(Excerpted records)

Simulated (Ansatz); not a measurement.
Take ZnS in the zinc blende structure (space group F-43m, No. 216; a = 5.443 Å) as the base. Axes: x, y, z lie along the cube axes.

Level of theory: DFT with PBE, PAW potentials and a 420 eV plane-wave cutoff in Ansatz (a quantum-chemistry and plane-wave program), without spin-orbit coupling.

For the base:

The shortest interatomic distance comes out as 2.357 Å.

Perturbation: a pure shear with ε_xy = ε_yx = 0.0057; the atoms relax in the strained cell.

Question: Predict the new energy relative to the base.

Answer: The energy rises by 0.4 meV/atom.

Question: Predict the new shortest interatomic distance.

(End Excerpted records)

- **Requirement**
Word for word, restate every record in the listing.

- **Answer space**
Simulated (Ansatz); not a measurement.
Take ZnS in the zinc blende structure (space group F-43m, No. 216; a = 5.443 Å) as the base. Axes: x, y, z lie along the cube axes.

Level of theory: DFT with PBE, PAW potentials and a 420 eV plane-wave cutoff in Ansatz (a quantum-chemistry and plane-wave program), without spin-orbit coupling.

For the base:

The shortest interatomic distance comes out as 2.357 Å.

Perturbation: a pure shear with ε_xy = ε_yx = 0.0057; the atoms relax in the strained cell.

Question: Predict the new energy relative to the base.

Answer: The energy rises by 0.4 meV/atom.

Question: Predict the new shortest interatomic distance.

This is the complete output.